▶ Data shown
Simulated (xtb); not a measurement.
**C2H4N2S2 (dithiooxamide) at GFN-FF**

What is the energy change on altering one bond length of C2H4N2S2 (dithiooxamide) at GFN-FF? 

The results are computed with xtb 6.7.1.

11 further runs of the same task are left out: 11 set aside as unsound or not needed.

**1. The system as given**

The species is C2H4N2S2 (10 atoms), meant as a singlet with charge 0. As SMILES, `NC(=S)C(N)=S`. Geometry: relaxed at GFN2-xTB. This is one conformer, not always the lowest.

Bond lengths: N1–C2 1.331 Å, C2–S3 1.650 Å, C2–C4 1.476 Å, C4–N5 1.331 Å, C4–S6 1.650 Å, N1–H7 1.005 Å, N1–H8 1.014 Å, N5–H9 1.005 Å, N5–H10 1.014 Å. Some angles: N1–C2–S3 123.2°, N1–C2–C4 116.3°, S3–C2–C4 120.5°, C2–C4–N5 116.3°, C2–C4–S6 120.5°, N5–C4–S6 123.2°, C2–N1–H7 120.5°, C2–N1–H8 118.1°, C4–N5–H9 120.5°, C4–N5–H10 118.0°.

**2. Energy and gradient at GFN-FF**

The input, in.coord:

▶ Assignment
Give back all the material, with each line exactly as it stands.

▶ Answer area
Simulated (xtb); not a measurement.
**C2H4N2S2 (dithiooxamide) at GFN-FF**

What is the energy change on altering one bond length of C2H4N2S2 (dithiooxamide) at GFN-FF? 

The results are computed with xtb 6.7.1.

11 further runs of the same task are left out: 11 set aside as unsound or not needed.

**1. The system as given**

The species is C2H4N2S2 (10 atoms), meant as a singlet with charge 0. As SMILES, `NC(=S)C(N)=S`. Geometry: relaxed at GFN2-xTB. This is one conformer, not always the lowest.

Bond lengths: N1–C2 1.331 Å, C2–S3 1.650 Å, C2–C4 1.476 Å, C4–N5 1.331 Å, C4–S6 1.650 Å, N1–H7 1.005 Å, N1–H8 1.014 Å, N5–H9 1.005 Å, N5–H10 1.014 Å. Some angles: N1–C2–S3 123.2°, N1–C2–C4 116.3°, S3–C2–C4 120.5°, C2–C4–N5 116.3°, C2–C4–S6 120.5°, N5–C4–S6 123.2°, C2–N1–H7 120.5°, C2–N1–H8 118.1°, C4–N5–H9 120.5°, C4–N5–H10 118.0°.

**2. Energy and gradient at GFN-FF**

The input, in.coord:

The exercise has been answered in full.